# Task item
All lines from the start of the listing below through the line containing "The structure is" are to be written out again exactly, and no others.

# Information supplied
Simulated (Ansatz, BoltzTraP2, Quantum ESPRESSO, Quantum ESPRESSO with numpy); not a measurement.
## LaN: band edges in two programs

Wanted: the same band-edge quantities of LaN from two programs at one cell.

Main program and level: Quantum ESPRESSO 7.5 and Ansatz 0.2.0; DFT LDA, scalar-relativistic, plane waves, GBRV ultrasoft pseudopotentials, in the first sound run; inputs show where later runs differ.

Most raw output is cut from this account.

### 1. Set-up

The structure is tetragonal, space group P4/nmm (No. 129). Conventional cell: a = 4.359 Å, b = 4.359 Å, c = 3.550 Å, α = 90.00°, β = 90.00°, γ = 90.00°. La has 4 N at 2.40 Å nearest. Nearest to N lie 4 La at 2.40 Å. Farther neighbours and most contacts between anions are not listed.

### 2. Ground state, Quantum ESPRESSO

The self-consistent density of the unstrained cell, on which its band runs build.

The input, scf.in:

# Exercise result
Simulated (Ansatz, BoltzTraP2, Quantum ESPRESSO, Quantum ESPRESSO with numpy); not a measurement.
## LaN: band edges in two programs

Wanted: the same band-edge quantities of LaN from two programs at one cell.

Main program and level: Quantum ESPRESSO 7.5 and Ansatz 0.2.0; DFT LDA, scalar-relativistic, plane waves, GBRV ultrasoft pseudopotentials, in the first sound run; inputs show where later runs differ.

Most raw output is cut from this account.

### 1. Set-up

The structure is tetragonal, space group P4/nmm (No. 129). Conventional cell: a = 4.359 Å, b = 4.359 Å, c = 3.550 Å, α = 90.00°, β = 90.00°, γ = 90.00°. La has 4 N at 2.40 Å nearest. Nearest to N lie 4 La at 2.40 Å. Farther neighbours and most contacts between anions are not listed.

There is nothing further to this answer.